(Records supplied):
Content starts
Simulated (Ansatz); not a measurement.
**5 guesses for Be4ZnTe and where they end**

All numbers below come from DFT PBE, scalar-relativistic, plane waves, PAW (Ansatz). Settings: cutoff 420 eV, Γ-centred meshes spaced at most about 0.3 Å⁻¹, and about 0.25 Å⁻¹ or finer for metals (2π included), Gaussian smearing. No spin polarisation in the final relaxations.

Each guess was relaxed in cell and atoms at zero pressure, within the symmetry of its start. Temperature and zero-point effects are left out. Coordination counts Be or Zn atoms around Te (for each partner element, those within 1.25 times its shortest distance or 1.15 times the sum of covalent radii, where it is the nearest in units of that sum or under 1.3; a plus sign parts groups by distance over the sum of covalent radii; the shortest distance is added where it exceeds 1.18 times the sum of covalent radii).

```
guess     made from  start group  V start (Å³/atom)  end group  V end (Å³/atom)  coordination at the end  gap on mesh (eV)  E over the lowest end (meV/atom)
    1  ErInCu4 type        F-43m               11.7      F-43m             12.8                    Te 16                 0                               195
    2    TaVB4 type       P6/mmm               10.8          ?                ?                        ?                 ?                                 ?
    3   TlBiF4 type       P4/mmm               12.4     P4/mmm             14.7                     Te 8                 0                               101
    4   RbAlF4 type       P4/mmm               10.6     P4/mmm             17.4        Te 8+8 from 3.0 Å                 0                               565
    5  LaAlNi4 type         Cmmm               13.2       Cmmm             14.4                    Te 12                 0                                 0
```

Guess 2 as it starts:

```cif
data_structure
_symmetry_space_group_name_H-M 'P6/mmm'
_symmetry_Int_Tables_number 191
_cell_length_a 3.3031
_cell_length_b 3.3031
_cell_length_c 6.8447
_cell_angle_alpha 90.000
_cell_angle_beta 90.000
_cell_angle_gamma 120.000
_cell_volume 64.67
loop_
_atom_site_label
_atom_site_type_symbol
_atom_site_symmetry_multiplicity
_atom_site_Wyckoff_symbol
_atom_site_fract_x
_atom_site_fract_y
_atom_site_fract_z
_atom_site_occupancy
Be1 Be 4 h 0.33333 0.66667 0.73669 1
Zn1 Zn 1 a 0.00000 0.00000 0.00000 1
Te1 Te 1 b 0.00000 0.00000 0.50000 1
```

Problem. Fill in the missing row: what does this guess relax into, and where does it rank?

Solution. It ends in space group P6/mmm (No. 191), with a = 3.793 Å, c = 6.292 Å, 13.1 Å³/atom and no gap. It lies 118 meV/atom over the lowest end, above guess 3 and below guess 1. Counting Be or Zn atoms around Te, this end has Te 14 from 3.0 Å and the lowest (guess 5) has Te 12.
Content ends

(Task item):
Going down the listing above, begin printing at the line with "where they end**" and finish with the line with "All numbers below", exactly as they appear.

(Exercise response):
**5 guesses for Be4ZnTe and where they end**

All numbers below come from DFT PBE, scalar-relativistic, plane waves, PAW (Ansatz). Settings: cutoff 420 eV, Γ-centred meshes spaced at most about 0.3 Å⁻¹, and about 0.25 Å⁻¹ or finer for metals (2π included), Gaussian smearing. No spin polarisation in the final relaxations.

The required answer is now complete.